Data shown
>>>
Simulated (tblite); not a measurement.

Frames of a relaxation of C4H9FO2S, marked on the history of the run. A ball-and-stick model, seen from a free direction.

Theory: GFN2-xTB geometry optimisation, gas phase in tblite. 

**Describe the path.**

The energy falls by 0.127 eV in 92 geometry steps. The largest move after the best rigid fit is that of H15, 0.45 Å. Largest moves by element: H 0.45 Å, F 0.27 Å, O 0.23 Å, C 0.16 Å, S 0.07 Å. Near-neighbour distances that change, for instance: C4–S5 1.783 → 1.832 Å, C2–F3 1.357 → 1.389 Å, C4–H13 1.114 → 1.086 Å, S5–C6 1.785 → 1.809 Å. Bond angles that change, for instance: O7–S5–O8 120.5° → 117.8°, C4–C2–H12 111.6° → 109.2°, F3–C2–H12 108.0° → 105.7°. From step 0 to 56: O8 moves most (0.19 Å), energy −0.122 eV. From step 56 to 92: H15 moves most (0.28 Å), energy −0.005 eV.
<<<

Activity
What you write must match the records above line for line.

Written solution
Simulated (tblite); not a measurement.

Frames of a relaxation of C4H9FO2S, marked on the history of the run. A ball-and-stick model, seen from a free direction.

Theory: GFN2-xTB geometry optimisation, gas phase in tblite. 

**Describe the path.**

The energy falls by 0.127 eV in 92 geometry steps. The largest move after the best rigid fit is that of H15, 0.45 Å. Largest moves by element: H 0.45 Å, F 0.27 Å, O 0.23 Å, C 0.16 Å, S 0.07 Å. Near-neighbour distances that change, for instance: C4–S5 1.783 → 1.832 Å, C2–F3 1.357 → 1.389 Å, C4–H13 1.114 → 1.086 Å, S5–C6 1.785 → 1.809 Å. Bond angles that change, for instance: O7–S5–O8 120.5° → 117.8°, C4–C2–H12 111.6° → 109.2°, F3–C2–H12 108.0° → 105.7°. From step 0 to 56: O8 moves most (0.19 Å), energy −0.122 eV. From step 56 to 92: H15 moves most (0.28 Å), energy −0.005 eV.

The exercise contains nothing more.